Requirement =
Every entry must come back exactly as it was written.

-- Material provided follows --
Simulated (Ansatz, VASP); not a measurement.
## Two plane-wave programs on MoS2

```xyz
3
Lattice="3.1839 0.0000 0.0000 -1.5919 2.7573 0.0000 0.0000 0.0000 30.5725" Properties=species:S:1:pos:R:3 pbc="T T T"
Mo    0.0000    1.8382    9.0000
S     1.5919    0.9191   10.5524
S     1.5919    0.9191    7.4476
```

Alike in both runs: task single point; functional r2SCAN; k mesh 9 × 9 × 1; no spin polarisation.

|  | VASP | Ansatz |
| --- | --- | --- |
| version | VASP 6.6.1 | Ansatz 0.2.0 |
-- Material provided concluded --

Answer box =
Simulated (Ansatz, VASP); not a measurement.
## Two plane-wave programs on MoS2

```xyz
3
Lattice="3.1839 0.0000 0.0000 -1.5919 2.7573 0.0000 0.0000 0.0000 30.5725" Properties=species:S:1:pos:R:3 pbc="T T T"
Mo    0.0000    1.8382    9.0000
S     1.5919    0.9191   10.5524
S     1.5919    0.9191    7.4476
```

Alike in both runs: task single point; functional r2SCAN; k mesh 9 × 9 × 1; no spin polarisation.

|  | VASP | Ansatz |
| --- | --- | --- |
| version | VASP 6.6.1 | Ansatz 0.2.0 |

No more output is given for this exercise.